**REQUIRED ACTION**
Copy the records that follow exactly, leaving nothing out.

**INFORMATION PROVIDED**
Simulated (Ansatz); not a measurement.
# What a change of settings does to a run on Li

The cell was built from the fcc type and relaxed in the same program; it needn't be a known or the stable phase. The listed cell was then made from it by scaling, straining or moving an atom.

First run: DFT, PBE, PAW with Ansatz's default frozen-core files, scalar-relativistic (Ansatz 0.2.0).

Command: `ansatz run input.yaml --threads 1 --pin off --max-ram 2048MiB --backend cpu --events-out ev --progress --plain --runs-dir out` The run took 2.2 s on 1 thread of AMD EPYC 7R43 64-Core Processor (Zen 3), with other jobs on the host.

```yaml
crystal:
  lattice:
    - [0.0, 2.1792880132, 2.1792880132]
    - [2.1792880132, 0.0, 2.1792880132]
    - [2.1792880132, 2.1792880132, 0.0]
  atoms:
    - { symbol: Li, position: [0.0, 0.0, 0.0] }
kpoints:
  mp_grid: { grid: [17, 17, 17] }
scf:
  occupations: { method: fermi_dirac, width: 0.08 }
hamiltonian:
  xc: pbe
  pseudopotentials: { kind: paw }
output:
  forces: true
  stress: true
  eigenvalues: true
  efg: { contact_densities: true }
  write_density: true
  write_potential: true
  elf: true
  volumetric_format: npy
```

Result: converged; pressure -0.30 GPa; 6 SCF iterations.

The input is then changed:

**TASK RESULT**
Simulated (Ansatz); not a measurement.
# What a change of settings does to a run on Li

The cell was built from the fcc type and relaxed in the same program; it needn't be a known or the stable phase. The listed cell was then made from it by scaling, straining or moving an atom.

First run: DFT, PBE, PAW with Ansatz's default frozen-core files, scalar-relativistic (Ansatz 0.2.0).

Command: `ansatz run input.yaml --threads 1 --pin off --max-ram 2048MiB --backend cpu --events-out ev --progress --plain --runs-dir out` The run took 2.2 s on 1 thread of AMD EPYC 7R43 64-Core Processor (Zen 3), with other jobs on the host.

```yaml
crystal:
  lattice:
    - [0.0, 2.1792880132, 2.1792880132]
    - [2.1792880132, 0.0, 2.1792880132]
    - [2.1792880132, 2.1792880132, 0.0]
  atoms:
    - { symbol: Li, position: [0.0, 0.0, 0.0] }
kpoints:
  mp_grid: { grid: [17, 17, 17] }
scf:
  occupations: { method: fermi_dirac, width: 0.08 }
hamiltonian:
  xc: pbe
  pseudopotentials: { kind: paw }
output:
  forces: true
  stress: true
  eigenvalues: true
  efg: { contact_densities: true }
  write_density: true
  write_potential: true
  elf: true
  volumetric_format: npy
```

Result: converged; pressure -0.30 GPa; 6 SCF iterations.

The input is then changed:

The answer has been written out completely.